- Opening Delimiter -

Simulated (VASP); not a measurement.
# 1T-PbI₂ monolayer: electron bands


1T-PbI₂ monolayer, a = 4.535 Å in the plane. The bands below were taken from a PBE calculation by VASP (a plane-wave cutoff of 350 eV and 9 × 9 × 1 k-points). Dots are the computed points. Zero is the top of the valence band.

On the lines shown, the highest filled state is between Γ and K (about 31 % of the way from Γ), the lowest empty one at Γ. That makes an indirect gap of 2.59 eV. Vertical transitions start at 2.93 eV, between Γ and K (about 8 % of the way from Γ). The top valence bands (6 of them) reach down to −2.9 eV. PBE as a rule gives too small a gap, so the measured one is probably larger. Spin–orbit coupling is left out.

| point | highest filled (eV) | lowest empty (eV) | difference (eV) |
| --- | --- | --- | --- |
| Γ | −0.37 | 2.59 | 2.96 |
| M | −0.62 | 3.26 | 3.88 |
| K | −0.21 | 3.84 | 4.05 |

- Closing Delimiter -

### [ASSIGNED TASK]
The lines above, starting at the one with "2.59 | 2.96 |" and ending at the one with "3.26 | 3.88 |", are the only ones to return, exactly as written.

### [RESPONSE BOX]
| Γ | −0.37 | 2.59 | 2.96 |
| M | −0.62 | 3.26 | 3.88 |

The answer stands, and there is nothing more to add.